# Assignment
The whole listing is to be retyped exactly as it appears.

□ □ □

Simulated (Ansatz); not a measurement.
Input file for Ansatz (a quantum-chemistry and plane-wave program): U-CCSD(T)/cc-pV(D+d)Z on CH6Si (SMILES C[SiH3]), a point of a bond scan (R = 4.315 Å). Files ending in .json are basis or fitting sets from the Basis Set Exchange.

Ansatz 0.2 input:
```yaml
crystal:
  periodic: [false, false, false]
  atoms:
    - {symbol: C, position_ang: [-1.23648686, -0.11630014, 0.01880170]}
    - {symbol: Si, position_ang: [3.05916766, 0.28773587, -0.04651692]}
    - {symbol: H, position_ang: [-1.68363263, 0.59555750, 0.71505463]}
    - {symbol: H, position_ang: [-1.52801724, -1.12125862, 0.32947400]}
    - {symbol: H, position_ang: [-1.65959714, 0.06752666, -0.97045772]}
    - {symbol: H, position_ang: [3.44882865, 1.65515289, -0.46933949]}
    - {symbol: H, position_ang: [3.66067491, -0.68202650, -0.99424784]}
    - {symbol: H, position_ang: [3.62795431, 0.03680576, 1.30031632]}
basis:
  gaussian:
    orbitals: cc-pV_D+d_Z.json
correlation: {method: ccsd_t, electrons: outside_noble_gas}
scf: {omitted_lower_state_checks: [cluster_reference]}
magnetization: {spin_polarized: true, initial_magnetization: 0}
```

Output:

□ □ □

# Answer section
Simulated (Ansatz); not a measurement.
Input file for Ansatz (a quantum-chemistry and plane-wave program): U-CCSD(T)/cc-pV(D+d)Z on CH6Si (SMILES C[SiH3]), a point of a bond scan (R = 4.315 Å). Files ending in .json are basis or fitting sets from the Basis Set Exchange.

Ansatz 0.2 input:
```yaml
crystal:
  periodic: [false, false, false]
  atoms:
    - {symbol: C, position_ang: [-1.23648686, -0.11630014, 0.01880170]}
    - {symbol: Si, position_ang: [3.05916766, 0.28773587, -0.04651692]}
    - {symbol: H, position_ang: [-1.68363263, 0.59555750, 0.71505463]}
    - {symbol: H, position_ang: [-1.52801724, -1.12125862, 0.32947400]}
    - {symbol: H, position_ang: [-1.65959714, 0.06752666, -0.97045772]}
    - {symbol: H, position_ang: [3.44882865, 1.65515289, -0.46933949]}
    - {symbol: H, position_ang: [3.66067491, -0.68202650, -0.99424784]}
    - {symbol: H, position_ang: [3.62795431, 0.03680576, 1.30031632]}
basis:
  gaussian:
    orbitals: cc-pV_D+d_Z.json
correlation: {method: ccsd_t, electrons: outside_noble_gas}
scf: {omitted_lower_state_checks: [cluster_reference]}
magnetization: {spin_polarized: true, initial_magnetization: 0}
```

Output:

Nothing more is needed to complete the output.